(DATA EXTRACT Opens)

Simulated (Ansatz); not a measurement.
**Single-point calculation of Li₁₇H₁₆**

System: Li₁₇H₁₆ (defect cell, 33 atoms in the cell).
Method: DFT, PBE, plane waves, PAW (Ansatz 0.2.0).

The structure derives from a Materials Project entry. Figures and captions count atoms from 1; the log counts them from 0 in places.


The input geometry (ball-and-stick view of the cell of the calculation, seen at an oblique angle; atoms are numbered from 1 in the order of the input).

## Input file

(DATA EXTRACT Closes)

BRIEF: Repeat the lines above with every word intact.

YOUR RESPONSE:
Simulated (Ansatz); not a measurement.
**Single-point calculation of Li₁₇H₁₆**

System: Li₁₇H₁₆ (defect cell, 33 atoms in the cell).
Method: DFT, PBE, plane waves, PAW (Ansatz 0.2.0).

The structure derives from a Materials Project entry. Figures and captions count atoms from 1; the log counts them from 0 in places.


The input geometry (ball-and-stick view of the cell of the calculation, seen at an oblique angle; atoms are numbered from 1 in the order of the input).

## Input file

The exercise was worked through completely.